RECORD SET:
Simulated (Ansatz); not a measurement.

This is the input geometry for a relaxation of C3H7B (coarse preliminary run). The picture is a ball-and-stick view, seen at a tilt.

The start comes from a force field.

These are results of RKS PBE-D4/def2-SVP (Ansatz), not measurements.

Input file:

EXERCISE:
Repeat each line above exactly as it stands.

RESPONSE AREA:
Simulated (Ansatz); not a measurement.

This is the input geometry for a relaxation of C3H7B (coarse preliminary run). The picture is a ball-and-stick view, seen at a tilt.

The start comes from a force field.

These are results of RKS PBE-D4/def2-SVP (Ansatz), not measurements.

Input file:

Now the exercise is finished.